• Raw data:
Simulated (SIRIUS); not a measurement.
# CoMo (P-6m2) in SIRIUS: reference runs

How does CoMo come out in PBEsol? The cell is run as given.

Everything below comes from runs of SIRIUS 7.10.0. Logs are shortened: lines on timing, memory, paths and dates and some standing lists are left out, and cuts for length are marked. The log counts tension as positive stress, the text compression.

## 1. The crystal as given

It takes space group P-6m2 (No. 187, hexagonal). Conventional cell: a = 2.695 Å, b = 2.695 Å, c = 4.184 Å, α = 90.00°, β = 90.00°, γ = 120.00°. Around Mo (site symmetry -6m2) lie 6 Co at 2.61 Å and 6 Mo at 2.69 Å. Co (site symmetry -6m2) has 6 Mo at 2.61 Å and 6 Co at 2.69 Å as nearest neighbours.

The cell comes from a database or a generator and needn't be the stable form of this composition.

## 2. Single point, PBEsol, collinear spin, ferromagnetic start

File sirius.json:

• Requirement:
In the entries above, find the line with "It takes space" and the line with "## 2. Single", then set down exactly those two and every line between them, nothing else.

• Task response:
It takes space group P-6m2 (No. 187, hexagonal). Conventional cell: a = 2.695 Å, b = 2.695 Å, c = 4.184 Å, α = 90.00°, β = 90.00°, γ = 120.00°. Around Mo (site symmetry -6m2) lie 6 Co at 2.61 Å and 6 Mo at 2.69 Å. Co (site symmetry -6m2) has 6 Mo at 2.61 Å and 6 Co at 2.69 Å as nearest neighbours.

The cell comes from a database or a generator and needn't be the stable form of this composition.

## 2. Single point, PBEsol, collinear spin, ferromagnetic start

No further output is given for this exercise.